> BRIEF: Up to and including the line containing "This one command", set down each line of the entries below exactly, starting from the first, and leave out the rest.

> DATASET EXCERPTS:
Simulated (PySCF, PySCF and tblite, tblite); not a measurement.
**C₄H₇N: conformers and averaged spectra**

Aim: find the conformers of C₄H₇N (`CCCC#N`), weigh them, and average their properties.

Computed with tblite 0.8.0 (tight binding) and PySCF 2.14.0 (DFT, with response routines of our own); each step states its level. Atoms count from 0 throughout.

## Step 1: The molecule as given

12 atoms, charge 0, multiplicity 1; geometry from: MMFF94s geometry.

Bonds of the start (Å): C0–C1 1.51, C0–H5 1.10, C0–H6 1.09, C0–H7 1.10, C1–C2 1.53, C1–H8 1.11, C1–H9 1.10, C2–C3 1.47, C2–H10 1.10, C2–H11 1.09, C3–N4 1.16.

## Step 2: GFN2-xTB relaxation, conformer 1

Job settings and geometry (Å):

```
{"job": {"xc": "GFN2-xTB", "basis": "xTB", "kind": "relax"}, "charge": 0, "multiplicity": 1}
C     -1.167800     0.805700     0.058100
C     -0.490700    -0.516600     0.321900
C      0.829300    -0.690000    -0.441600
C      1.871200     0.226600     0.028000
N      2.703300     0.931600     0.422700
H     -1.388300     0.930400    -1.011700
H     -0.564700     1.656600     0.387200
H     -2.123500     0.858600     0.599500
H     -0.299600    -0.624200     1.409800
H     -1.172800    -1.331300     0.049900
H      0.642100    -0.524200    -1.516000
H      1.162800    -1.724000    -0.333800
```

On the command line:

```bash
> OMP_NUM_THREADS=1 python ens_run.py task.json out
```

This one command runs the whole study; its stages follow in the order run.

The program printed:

> RESPONSE BOX:
Simulated (PySCF, PySCF and tblite, tblite); not a measurement.
**C₄H₇N: conformers and averaged spectra**

Aim: find the conformers of C₄H₇N (`CCCC#N`), weigh them, and average their properties.

Computed with tblite 0.8.0 (tight binding) and PySCF 2.14.0 (DFT, with response routines of our own); each step states its level. Atoms count from 0 throughout.

## Step 1: The molecule as given

12 atoms, charge 0, multiplicity 1; geometry from: MMFF94s geometry.

Bonds of the start (Å): C0–C1 1.51, C0–H5 1.10, C0–H6 1.09, C0–H7 1.10, C1–C2 1.53, C1–H8 1.11, C1–H9 1.10, C2–C3 1.47, C2–H10 1.10, C2–H11 1.09, C3–N4 1.16.

## Step 2: GFN2-xTB relaxation, conformer 1

Job settings and geometry (Å):

```
{"job": {"xc": "GFN2-xTB", "basis": "xTB", "kind": "relax"}, "charge": 0, "multiplicity": 1}
C     -1.167800     0.805700     0.058100
C     -0.490700    -0.516600     0.321900
C      0.829300    -0.690000    -0.441600
C      1.871200     0.226600     0.028000
N      2.703300     0.931600     0.422700
H     -1.388300     0.930400    -1.011700
H     -0.564700     1.656600     0.387200
H     -2.123500     0.858600     0.599500
H     -0.299600    -0.624200     1.409800
H     -1.172800    -1.331300     0.049900
H      0.642100    -0.524200    -1.516000
H      1.162800    -1.724000    -0.333800
```

On the command line:

```bash
> OMP_NUM_THREADS=1 python ens_run.py task.json out
```

This one command runs the whole study; its stages follow in the order run.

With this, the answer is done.